**Exercise**
Below are the records; restate all of them exactly.

**Excerpted data**
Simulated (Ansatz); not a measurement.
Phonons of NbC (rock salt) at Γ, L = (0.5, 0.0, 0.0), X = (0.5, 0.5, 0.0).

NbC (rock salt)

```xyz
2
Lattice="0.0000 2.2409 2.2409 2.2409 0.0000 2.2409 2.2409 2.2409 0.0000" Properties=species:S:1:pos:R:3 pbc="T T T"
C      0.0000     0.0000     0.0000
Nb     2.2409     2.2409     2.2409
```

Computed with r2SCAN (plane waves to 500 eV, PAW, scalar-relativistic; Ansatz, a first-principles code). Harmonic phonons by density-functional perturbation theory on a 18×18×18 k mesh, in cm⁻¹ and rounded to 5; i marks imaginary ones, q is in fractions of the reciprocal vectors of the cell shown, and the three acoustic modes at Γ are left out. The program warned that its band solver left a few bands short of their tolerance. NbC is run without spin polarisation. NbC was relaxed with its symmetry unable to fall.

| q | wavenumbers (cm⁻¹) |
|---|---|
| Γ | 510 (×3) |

**Answer space**
Simulated (Ansatz); not a measurement.
Phonons of NbC (rock salt) at Γ, L = (0.5, 0.0, 0.0), X = (0.5, 0.5, 0.0).

NbC (rock salt)

```xyz
2
Lattice="0.0000 2.2409 2.2409 2.2409 0.0000 2.2409 2.2409 2.2409 0.0000" Properties=species:S:1:pos:R:3 pbc="T T T"
C      0.0000     0.0000     0.0000
Nb     2.2409     2.2409     2.2409
```

Computed with r2SCAN (plane waves to 500 eV, PAW, scalar-relativistic; Ansatz, a first-principles code). Harmonic phonons by density-functional perturbation theory on a 18×18×18 k mesh, in cm⁻¹ and rounded to 5; i marks imaginary ones, q is in fractions of the reciprocal vectors of the cell shown, and the three acoustic modes at Γ are left out. The program warned that its band solver left a few bands short of their tolerance. NbC is run without spin polarisation. NbC was relaxed with its symmetry unable to fall.

| q | wavenumbers (cm⁻¹) |
|---|---|
| Γ | 510 (×3) |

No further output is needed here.